Required action: Up to and including the line with "Run time: 94", output the records exactly as they appear.

(Beginning of Data to examine)

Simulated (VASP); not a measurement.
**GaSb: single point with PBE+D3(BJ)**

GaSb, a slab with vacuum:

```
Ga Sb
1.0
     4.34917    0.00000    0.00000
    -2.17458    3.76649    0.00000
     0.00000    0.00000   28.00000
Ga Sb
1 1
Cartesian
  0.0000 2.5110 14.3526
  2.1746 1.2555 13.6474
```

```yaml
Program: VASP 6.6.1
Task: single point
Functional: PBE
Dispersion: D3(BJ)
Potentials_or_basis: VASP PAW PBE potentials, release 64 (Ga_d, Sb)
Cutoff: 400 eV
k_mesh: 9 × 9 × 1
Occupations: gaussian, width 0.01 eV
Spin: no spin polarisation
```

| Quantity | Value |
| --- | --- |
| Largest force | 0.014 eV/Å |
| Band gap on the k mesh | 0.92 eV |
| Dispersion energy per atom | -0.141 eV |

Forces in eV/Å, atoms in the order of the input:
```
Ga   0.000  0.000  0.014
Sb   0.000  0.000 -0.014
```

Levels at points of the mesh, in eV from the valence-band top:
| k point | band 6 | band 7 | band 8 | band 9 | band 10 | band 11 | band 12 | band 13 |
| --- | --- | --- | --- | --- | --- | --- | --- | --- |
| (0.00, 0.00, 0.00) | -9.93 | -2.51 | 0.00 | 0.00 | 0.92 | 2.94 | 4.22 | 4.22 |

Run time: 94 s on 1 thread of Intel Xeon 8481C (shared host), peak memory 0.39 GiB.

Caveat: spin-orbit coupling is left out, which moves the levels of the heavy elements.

(End of Data to examine)

Result:
Simulated (VASP); not a measurement.
**GaSb: single point with PBE+D3(BJ)**

GaSb, a slab with vacuum:

```
Ga Sb
1.0
     4.34917    0.00000    0.00000
    -2.17458    3.76649    0.00000
     0.00000    0.00000   28.00000
Ga Sb
1 1
Cartesian
  0.0000 2.5110 14.3526
  2.1746 1.2555 13.6474
```

```yaml
Program: VASP 6.6.1
Task: single point
Functional: PBE
Dispersion: D3(BJ)
Potentials_or_basis: VASP PAW PBE potentials, release 64 (Ga_d, Sb)
Cutoff: 400 eV
k_mesh: 9 × 9 × 1
Occupations: gaussian, width 0.01 eV
Spin: no spin polarisation
```

| Quantity | Value |
| --- | --- |
| Largest force | 0.014 eV/Å |
| Band gap on the k mesh | 0.92 eV |
| Dispersion energy per atom | -0.141 eV |

Forces in eV/Å, atoms in the order of the input:
```
Ga   0.000  0.000  0.014
Sb   0.000  0.000 -0.014
```

Levels at points of the mesh, in eV from the valence-band top:
| k point | band 6 | band 7 | band 8 | band 9 | band 10 | band 11 | band 12 | band 13 |
| --- | --- | --- | --- | --- | --- | --- | --- | --- |
| (0.00, 0.00, 0.00) | -9.93 | -2.51 | 0.00 | 0.00 | 0.92 | 2.94 | 4.22 | 4.22 |

Run time: 94 s on 1 thread of Intel Xeon 8481C (shared host), peak memory 0.39 GiB.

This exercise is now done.